[Requirement]: Everything in the listing below from the line containing "# ZrTiB4 (P6/mmm) in GPAW: reference runs" through the line containing "How does ZrTiB4" must be repeated exactly; the remaining lines are not wanted.

[Entries provided]:
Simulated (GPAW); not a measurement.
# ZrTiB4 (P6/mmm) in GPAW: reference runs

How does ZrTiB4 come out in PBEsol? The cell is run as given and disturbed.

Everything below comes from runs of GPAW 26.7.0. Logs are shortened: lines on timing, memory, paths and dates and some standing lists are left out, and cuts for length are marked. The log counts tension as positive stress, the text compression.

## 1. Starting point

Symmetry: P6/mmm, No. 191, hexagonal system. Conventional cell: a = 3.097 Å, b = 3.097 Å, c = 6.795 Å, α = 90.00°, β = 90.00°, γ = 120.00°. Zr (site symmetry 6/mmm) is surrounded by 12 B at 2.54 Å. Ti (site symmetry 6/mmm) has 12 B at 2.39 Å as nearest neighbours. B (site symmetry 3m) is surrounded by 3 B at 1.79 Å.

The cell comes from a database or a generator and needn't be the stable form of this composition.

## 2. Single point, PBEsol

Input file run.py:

[Exercise result]:
# ZrTiB4 (P6/mmm) in GPAW: reference runs

How does ZrTiB4 come out in PBEsol? The cell is run as given and disturbed.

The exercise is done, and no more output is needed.